Requirement: Will you return, word for word, only the lines from the top of the data below down to and including the one with "This step: plane-wave DFT, PBE, Ansatz PAW (set soft_1); PAW"?

▬▬▬

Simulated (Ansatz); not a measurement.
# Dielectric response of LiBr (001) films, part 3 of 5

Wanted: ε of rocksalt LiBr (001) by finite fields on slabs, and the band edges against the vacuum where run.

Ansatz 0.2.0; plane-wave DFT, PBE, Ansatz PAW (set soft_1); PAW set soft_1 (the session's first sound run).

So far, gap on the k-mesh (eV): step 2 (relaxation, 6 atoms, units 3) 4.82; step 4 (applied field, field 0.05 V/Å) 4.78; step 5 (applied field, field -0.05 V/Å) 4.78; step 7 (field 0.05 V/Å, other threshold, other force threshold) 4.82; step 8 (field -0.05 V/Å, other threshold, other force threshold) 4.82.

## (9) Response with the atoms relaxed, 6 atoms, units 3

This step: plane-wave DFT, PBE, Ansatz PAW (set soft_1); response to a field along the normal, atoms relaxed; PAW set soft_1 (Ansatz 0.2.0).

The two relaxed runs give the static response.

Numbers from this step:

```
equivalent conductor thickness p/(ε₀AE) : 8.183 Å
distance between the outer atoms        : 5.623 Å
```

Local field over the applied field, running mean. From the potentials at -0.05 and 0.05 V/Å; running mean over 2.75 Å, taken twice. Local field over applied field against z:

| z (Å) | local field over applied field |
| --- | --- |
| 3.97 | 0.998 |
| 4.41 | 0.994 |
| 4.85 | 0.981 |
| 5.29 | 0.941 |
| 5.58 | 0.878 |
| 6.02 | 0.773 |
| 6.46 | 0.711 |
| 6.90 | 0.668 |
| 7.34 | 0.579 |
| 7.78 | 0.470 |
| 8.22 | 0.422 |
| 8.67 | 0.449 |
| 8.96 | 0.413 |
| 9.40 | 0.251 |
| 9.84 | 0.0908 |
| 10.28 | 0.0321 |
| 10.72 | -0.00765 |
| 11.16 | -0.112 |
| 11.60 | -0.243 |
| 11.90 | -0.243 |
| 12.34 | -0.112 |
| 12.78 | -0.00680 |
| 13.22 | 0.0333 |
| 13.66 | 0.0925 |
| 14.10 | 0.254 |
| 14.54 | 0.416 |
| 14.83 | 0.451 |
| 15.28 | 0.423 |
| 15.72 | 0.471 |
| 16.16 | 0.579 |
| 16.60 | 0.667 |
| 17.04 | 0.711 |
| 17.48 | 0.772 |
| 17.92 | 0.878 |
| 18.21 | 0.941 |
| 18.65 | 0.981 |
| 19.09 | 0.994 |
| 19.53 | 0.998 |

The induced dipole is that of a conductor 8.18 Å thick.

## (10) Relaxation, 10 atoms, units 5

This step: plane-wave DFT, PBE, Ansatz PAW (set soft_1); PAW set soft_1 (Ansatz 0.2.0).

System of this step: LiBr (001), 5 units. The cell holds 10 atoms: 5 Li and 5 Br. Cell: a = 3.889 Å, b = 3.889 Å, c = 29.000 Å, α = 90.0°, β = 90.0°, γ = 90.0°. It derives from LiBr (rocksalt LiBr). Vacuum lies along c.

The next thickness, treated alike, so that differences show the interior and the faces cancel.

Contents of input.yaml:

▬▬▬

Exercise result:
Simulated (Ansatz); not a measurement.
# Dielectric response of LiBr (001) films, part 3 of 5

Wanted: ε of rocksalt LiBr (001) by finite fields on slabs, and the band edges against the vacuum where run.

Ansatz 0.2.0; plane-wave DFT, PBE, Ansatz PAW (set soft_1); PAW set soft_1 (the session's first sound run).

So far, gap on the k-mesh (eV): step 2 (relaxation, 6 atoms, units 3) 4.82; step 4 (applied field, field 0.05 V/Å) 4.78; step 5 (applied field, field -0.05 V/Å) 4.78; step 7 (field 0.05 V/Å, other threshold, other force threshold) 4.82; step 8 (field -0.05 V/Å, other threshold, other force threshold) 4.82.

## (9) Response with the atoms relaxed, 6 atoms, units 3

This step: plane-wave DFT, PBE, Ansatz PAW (set soft_1); response to a field along the normal, atoms relaxed; PAW set soft_1 (Ansatz 0.2.0).

The two relaxed runs give the static response.

Numbers from this step:

```
equivalent conductor thickness p/(ε₀AE) : 8.183 Å
distance between the outer atoms        : 5.623 Å
```

Local field over the applied field, running mean. From the potentials at -0.05 and 0.05 V/Å; running mean over 2.75 Å, taken twice. Local field over applied field against z:

| z (Å) | local field over applied field |
| --- | --- |
| 3.97 | 0.998 |
| 4.41 | 0.994 |
| 4.85 | 0.981 |
| 5.29 | 0.941 |
| 5.58 | 0.878 |
| 6.02 | 0.773 |
| 6.46 | 0.711 |
| 6.90 | 0.668 |
| 7.34 | 0.579 |
| 7.78 | 0.470 |
| 8.22 | 0.422 |
| 8.67 | 0.449 |
| 8.96 | 0.413 |
| 9.40 | 0.251 |
| 9.84 | 0.0908 |
| 10.28 | 0.0321 |
| 10.72 | -0.00765 |
| 11.16 | -0.112 |
| 11.60 | -0.243 |
| 11.90 | -0.243 |
| 12.34 | -0.112 |
| 12.78 | -0.00680 |
| 13.22 | 0.0333 |
| 13.66 | 0.0925 |
| 14.10 | 0.254 |
| 14.54 | 0.416 |
| 14.83 | 0.451 |
| 15.28 | 0.423 |
| 15.72 | 0.471 |
| 16.16 | 0.579 |
| 16.60 | 0.667 |
| 17.04 | 0.711 |
| 17.48 | 0.772 |
| 17.92 | 0.878 |
| 18.21 | 0.941 |
| 18.65 | 0.981 |
| 19.09 | 0.994 |
| 19.53 | 0.998 |

The induced dipole is that of a conductor 8.18 Å thick.

## (10) Relaxation, 10 atoms, units 5

This step: plane-wave DFT, PBE, Ansatz PAW (set soft_1); PAW set soft_1 (Ansatz 0.2.0).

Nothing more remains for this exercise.